# # # #
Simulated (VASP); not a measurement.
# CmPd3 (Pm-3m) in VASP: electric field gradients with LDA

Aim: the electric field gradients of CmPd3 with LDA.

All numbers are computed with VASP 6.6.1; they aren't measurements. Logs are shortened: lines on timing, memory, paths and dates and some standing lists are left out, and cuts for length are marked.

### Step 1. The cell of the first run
# # # #

- **Assigned task**
Set down every line of the listing above again, exactly as given.

- **Written answer**
Simulated (VASP); not a measurement.
# CmPd3 (Pm-3m) in VASP: electric field gradients with LDA

Aim: the electric field gradients of CmPd3 with LDA.

All numbers are computed with VASP 6.6.1; they aren't measurements. Logs are shortened: lines on timing, memory, paths and dates and some standing lists are left out, and cuts for length are marked.

### Step 1. The cell of the first run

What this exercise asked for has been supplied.